• Extracted entries:
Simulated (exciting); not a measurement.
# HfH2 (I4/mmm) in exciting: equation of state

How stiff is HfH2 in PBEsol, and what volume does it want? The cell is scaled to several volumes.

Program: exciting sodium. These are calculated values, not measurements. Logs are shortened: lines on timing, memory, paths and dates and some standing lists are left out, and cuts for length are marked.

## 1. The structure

• Work request:
Copy every line above once more, precisely as it reads.

• Written reply:
Simulated (exciting); not a measurement.
# HfH2 (I4/mmm) in exciting: equation of state

How stiff is HfH2 in PBEsol, and what volume does it want? The cell is scaled to several volumes.

Program: exciting sodium. These are calculated values, not measurements. Logs are shortened: lines on timing, memory, paths and dates and some standing lists are left out, and cuts for length are marked.

## 1. The structure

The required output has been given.